Work task.
Your response should be the complete data, transcribed exactly.

Data extracts.
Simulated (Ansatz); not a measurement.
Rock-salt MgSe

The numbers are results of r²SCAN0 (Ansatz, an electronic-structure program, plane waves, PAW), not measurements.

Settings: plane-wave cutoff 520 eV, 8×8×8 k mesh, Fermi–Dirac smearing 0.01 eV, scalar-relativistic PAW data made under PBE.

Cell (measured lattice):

Response area.
Simulated (Ansatz); not a measurement.
Rock-salt MgSe

The numbers are results of r²SCAN0 (Ansatz, an electronic-structure program, plane waves, PAW), not measurements.

Settings: plane-wave cutoff 520 eV, 8×8×8 k mesh, Fermi–Dirac smearing 0.01 eV, scalar-relativistic PAW data made under PBE.

Cell (measured lattice):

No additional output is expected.